......

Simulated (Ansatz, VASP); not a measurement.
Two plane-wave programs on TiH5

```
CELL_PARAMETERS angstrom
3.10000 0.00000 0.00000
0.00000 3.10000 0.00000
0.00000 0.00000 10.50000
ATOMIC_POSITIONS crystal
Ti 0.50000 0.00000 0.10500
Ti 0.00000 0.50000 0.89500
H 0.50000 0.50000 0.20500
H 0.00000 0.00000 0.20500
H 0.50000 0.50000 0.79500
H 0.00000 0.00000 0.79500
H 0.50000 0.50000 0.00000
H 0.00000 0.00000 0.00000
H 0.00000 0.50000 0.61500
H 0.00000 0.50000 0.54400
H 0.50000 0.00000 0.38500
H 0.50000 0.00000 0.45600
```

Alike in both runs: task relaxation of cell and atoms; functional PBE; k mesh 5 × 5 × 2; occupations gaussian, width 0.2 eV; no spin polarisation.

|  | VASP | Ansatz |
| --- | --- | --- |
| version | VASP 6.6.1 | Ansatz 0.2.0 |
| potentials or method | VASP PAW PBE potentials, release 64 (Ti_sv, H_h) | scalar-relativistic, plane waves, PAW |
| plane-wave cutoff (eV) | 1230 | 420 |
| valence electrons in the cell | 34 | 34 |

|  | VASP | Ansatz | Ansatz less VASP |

......

ACTIVITY: Please give back the listing in full; each line must match exactly.

ANSWER SPACE:
Simulated (Ansatz, VASP); not a measurement.
Two plane-wave programs on TiH5

```
CELL_PARAMETERS angstrom
3.10000 0.00000 0.00000
0.00000 3.10000 0.00000
0.00000 0.00000 10.50000
ATOMIC_POSITIONS crystal
Ti 0.50000 0.00000 0.10500
Ti 0.00000 0.50000 0.89500
H 0.50000 0.50000 0.20500
H 0.00000 0.00000 0.20500
H 0.50000 0.50000 0.79500
H 0.00000 0.00000 0.79500
H 0.50000 0.50000 0.00000
H 0.00000 0.00000 0.00000
H 0.00000 0.50000 0.61500
H 0.00000 0.50000 0.54400
H 0.50000 0.00000 0.38500
H 0.50000 0.00000 0.45600
```

Alike in both runs: task relaxation of cell and atoms; functional PBE; k mesh 5 × 5 × 2; occupations gaussian, width 0.2 eV; no spin polarisation.

|  | VASP | Ansatz |
| --- | --- | --- |
| version | VASP 6.6.1 | Ansatz 0.2.0 |
| potentials or method | VASP PAW PBE potentials, release 64 (Ti_sv, H_h) | scalar-relativistic, plane waves, PAW |
| plane-wave cutoff (eV) | 1230 | 420 |
| valence electrons in the cell | 34 | 34 |

|  | VASP | Ansatz | Ansatz less VASP |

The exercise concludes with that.